# Work instruction:
Set down all the entries again, word for word.

Top of Material provided

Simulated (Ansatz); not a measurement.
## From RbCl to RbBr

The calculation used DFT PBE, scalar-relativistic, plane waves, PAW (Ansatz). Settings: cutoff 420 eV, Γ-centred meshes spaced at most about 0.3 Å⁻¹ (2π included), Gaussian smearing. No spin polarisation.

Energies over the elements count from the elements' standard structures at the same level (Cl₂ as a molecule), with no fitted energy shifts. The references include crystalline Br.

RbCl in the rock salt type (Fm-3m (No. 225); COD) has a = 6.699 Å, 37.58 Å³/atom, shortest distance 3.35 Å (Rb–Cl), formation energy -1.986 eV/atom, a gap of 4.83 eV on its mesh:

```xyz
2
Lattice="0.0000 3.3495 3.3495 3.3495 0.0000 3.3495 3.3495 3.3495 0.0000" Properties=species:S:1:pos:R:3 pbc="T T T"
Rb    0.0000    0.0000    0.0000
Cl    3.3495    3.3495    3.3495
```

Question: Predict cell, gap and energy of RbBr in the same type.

Bottom of Material provided

# Written solution:
Simulated (Ansatz); not a measurement.
## From RbCl to RbBr

The calculation used DFT PBE, scalar-relativistic, plane waves, PAW (Ansatz). Settings: cutoff 420 eV, Γ-centred meshes spaced at most about 0.3 Å⁻¹ (2π included), Gaussian smearing. No spin polarisation.

Energies over the elements count from the elements' standard structures at the same level (Cl₂ as a molecule), with no fitted energy shifts. The references include crystalline Br.

RbCl in the rock salt type (Fm-3m (No. 225); COD) has a = 6.699 Å, 37.58 Å³/atom, shortest distance 3.35 Å (Rb–Cl), formation energy -1.986 eV/atom, a gap of 4.83 eV on its mesh:

```xyz
2
Lattice="0.0000 3.3495 3.3495 3.3495 0.0000 3.3495 3.3495 3.3495 0.0000" Properties=species:S:1:pos:R:3 pbc="T T T"
Rb    0.0000    0.0000    0.0000
Cl    3.3495    3.3495    3.3495
```

Question: Predict cell, gap and energy of RbBr in the same type.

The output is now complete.